# ASSIGNMENT
Write out the complete data exactly as written.

┄┄┄┄┄┄

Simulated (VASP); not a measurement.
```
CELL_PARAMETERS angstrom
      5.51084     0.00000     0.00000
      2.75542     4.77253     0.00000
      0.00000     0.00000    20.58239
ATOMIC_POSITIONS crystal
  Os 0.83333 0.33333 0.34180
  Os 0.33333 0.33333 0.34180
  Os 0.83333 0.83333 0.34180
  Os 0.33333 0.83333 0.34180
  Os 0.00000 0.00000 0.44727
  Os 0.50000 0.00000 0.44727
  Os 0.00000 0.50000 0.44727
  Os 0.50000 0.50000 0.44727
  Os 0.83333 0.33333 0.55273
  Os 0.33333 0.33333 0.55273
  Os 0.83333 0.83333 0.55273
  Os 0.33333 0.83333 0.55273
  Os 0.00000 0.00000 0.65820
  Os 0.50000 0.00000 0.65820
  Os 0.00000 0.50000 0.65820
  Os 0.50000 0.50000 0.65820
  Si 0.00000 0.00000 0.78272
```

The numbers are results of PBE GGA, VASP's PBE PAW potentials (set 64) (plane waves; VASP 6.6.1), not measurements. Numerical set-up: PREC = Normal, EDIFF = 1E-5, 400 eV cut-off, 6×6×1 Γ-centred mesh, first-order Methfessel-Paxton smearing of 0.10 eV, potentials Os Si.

┄┄┄┄┄┄

# RESPONSE
Simulated (VASP); not a measurement.
```
CELL_PARAMETERS angstrom
      5.51084     0.00000     0.00000
      2.75542     4.77253     0.00000
      0.00000     0.00000    20.58239
ATOMIC_POSITIONS crystal
  Os 0.83333 0.33333 0.34180
  Os 0.33333 0.33333 0.34180
  Os 0.83333 0.83333 0.34180
  Os 0.33333 0.83333 0.34180
  Os 0.00000 0.00000 0.44727
  Os 0.50000 0.00000 0.44727
  Os 0.00000 0.50000 0.44727
  Os 0.50000 0.50000 0.44727
  Os 0.83333 0.33333 0.55273
  Os 0.33333 0.33333 0.55273
  Os 0.83333 0.83333 0.55273
  Os 0.33333 0.83333 0.55273
  Os 0.00000 0.00000 0.65820
  Os 0.50000 0.00000 0.65820
  Os 0.00000 0.50000 0.65820
  Os 0.50000 0.50000 0.65820
  Si 0.00000 0.00000 0.78272
```

The numbers are results of PBE GGA, VASP's PBE PAW potentials (set 64) (plane waves; VASP 6.6.1), not measurements. Numerical set-up: PREC = Normal, EDIFF = 1E-5, 400 eV cut-off, 6×6×1 Γ-centred mesh, first-order Methfessel-Paxton smearing of 0.10 eV, potentials Os Si.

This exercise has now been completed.